- [Extracted information]
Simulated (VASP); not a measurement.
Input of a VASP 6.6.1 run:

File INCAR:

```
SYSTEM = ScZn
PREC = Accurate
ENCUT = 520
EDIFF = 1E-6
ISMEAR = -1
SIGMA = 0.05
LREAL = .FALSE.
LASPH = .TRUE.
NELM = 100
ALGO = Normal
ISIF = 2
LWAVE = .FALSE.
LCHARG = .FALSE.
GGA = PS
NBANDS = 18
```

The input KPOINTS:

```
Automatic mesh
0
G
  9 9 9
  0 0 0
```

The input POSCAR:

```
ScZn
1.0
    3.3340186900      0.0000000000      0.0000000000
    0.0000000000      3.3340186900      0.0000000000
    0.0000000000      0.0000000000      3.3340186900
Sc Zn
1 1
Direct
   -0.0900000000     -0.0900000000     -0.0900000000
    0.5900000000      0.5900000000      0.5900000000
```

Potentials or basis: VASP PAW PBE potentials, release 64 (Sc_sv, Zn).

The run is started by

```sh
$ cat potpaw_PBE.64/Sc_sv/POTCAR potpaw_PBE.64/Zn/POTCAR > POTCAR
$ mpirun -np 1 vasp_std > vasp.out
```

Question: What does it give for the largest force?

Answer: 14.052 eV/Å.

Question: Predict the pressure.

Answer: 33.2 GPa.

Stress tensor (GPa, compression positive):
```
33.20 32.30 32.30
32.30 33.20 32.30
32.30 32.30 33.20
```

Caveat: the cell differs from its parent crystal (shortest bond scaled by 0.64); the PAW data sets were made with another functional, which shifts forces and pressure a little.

- [Work item] Reproduce exactly, please, only the lines from the start of the data above to the line that contains "Question: What does", with both ends kept.

- [Your response]
Simulated (VASP); not a measurement.
Input of a VASP 6.6.1 run:

File INCAR:

```
SYSTEM = ScZn
PREC = Accurate
ENCUT = 520
EDIFF = 1E-6
ISMEAR = -1
SIGMA = 0.05
LREAL = .FALSE.
LASPH = .TRUE.
NELM = 100
ALGO = Normal
ISIF = 2
LWAVE = .FALSE.
LCHARG = .FALSE.
GGA = PS
NBANDS = 18
```

The input KPOINTS:

```
Automatic mesh
0
G
  9 9 9
  0 0 0
```

The input POSCAR:

```
ScZn
1.0
    3.3340186900      0.0000000000      0.0000000000
    0.0000000000      3.3340186900      0.0000000000
    0.0000000000      0.0000000000      3.3340186900
Sc Zn
1 1
Direct
   -0.0900000000     -0.0900000000     -0.0900000000
    0.5900000000      0.5900000000      0.5900000000
```

Potentials or basis: VASP PAW PBE potentials, release 64 (Sc_sv, Zn).

The run is started by

```sh
$ cat potpaw_PBE.64/Sc_sv/POTCAR potpaw_PBE.64/Zn/POTCAR > POTCAR
$ mpirun -np 1 vasp_std > vasp.out
```

Question: What does it give for the largest force?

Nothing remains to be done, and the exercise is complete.